◆ Activity ◆
In full and word for word, give the records again.

◆ Extracted material ◆
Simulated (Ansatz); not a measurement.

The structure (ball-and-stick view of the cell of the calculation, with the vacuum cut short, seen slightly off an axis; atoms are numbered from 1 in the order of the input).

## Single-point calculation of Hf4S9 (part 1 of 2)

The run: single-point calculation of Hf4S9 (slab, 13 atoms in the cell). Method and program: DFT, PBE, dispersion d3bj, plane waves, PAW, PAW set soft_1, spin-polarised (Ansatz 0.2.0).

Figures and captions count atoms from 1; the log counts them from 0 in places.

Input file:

◆ Solution ◆
Simulated (Ansatz); not a measurement.

The structure (ball-and-stick view of the cell of the calculation, with the vacuum cut short, seen slightly off an axis; atoms are numbered from 1 in the order of the input).

## Single-point calculation of Hf4S9 (part 1 of 2)

The run: single-point calculation of Hf4S9 (slab, 13 atoms in the cell). Method and program: DFT, PBE, dispersion d3bj, plane waves, PAW, PAW set soft_1, spin-polarised (Ansatz 0.2.0).

Figures and captions count atoms from 1; the log counts them from 0 in places.

Input file:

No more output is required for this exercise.